◆ **WORK REQUEST**
Copy out, exactly, the first line of the entries below and every line after it through the one containing "Method: Kohn-Sham DFT".

[[ LISTED ENTRIES, beginning ]]
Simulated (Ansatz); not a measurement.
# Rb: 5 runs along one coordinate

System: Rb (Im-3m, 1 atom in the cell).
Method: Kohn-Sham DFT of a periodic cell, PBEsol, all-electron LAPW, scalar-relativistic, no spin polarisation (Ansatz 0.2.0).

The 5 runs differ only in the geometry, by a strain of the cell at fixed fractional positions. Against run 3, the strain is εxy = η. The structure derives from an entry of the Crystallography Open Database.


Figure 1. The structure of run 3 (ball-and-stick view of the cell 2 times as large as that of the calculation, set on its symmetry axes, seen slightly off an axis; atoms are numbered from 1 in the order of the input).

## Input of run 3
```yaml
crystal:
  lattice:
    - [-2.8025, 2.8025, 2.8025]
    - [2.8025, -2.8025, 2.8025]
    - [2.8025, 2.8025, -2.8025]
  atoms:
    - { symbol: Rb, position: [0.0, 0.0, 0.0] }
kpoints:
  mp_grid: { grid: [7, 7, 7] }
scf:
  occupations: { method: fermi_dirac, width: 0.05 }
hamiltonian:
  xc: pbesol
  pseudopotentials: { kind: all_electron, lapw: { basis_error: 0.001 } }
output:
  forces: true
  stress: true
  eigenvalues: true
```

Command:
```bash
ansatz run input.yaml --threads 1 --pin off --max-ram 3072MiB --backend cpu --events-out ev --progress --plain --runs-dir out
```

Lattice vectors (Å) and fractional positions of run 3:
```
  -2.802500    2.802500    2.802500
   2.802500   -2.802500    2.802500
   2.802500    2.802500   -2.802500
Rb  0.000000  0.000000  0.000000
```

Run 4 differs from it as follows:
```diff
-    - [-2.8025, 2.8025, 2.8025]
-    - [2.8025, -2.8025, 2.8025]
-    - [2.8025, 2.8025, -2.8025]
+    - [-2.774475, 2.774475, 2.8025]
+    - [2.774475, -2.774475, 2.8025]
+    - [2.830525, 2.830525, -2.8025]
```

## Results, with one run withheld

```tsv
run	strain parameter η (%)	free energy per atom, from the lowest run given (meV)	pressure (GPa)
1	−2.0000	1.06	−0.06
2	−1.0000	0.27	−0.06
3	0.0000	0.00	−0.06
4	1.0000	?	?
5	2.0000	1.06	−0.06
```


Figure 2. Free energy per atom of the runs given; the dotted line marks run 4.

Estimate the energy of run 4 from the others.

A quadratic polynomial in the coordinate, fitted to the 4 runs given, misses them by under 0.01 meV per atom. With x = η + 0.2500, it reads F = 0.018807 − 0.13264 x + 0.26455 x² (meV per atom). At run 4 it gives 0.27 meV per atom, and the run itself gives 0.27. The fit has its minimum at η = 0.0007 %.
[[ LISTED ENTRIES, end ]]

◆ **TASK ANSWER**
Simulated (Ansatz); not a measurement.
# Rb: 5 runs along one coordinate

System: Rb (Im-3m, 1 atom in the cell).
Method: Kohn-Sham DFT of a periodic cell, PBEsol, all-electron LAPW, scalar-relativistic, no spin polarisation (Ansatz 0.2.0).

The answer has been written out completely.